■ **WORK INSTRUCTION**
Write out all of the lines below, exactly and completely.

■ **DATA EXTRACT**
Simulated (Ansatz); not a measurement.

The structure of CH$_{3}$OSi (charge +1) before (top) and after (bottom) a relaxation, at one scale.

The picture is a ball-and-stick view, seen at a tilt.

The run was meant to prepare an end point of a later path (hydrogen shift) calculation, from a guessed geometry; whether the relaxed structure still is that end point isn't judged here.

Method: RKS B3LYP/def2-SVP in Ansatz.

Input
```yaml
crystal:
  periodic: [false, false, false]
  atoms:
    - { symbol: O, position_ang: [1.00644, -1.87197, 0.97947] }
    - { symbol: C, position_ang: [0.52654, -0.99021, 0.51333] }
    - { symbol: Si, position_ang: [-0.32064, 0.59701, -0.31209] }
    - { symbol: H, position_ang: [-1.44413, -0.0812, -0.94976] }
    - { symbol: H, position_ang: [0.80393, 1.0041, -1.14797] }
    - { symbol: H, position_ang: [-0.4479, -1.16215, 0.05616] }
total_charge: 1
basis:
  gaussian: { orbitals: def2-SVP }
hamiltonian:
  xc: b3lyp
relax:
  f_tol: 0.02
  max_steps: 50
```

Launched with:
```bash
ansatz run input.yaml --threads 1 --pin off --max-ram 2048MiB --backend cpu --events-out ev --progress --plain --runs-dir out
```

■ **WORKED SOLUTION**
Simulated (Ansatz); not a measurement.

The structure of CH$_{3}$OSi (charge +1) before (top) and after (bottom) a relaxation, at one scale.

The picture is a ball-and-stick view, seen at a tilt.

The run was meant to prepare an end point of a later path (hydrogen shift) calculation, from a guessed geometry; whether the relaxed structure still is that end point isn't judged here.

Method: RKS B3LYP/def2-SVP in Ansatz.

Input
```yaml
crystal:
  periodic: [false, false, false]
  atoms:
    - { symbol: O, position_ang: [1.00644, -1.87197, 0.97947] }
    - { symbol: C, position_ang: [0.52654, -0.99021, 0.51333] }
    - { symbol: Si, position_ang: [-0.32064, 0.59701, -0.31209] }
    - { symbol: H, position_ang: [-1.44413, -0.0812, -0.94976] }
    - { symbol: H, position_ang: [0.80393, 1.0041, -1.14797] }
    - { symbol: H, position_ang: [-0.4479, -1.16215, 0.05616] }
total_charge: 1
basis:
  gaussian: { orbitals: def2-SVP }
hamiltonian:
  xc: b3lyp
relax:
  f_tol: 0.02
  max_steps: 50
```

Launched with:
```bash
ansatz run input.yaml --threads 1 --pin off --max-ram 2048MiB --backend cpu --events-out ev --progress --plain --runs-dir out
```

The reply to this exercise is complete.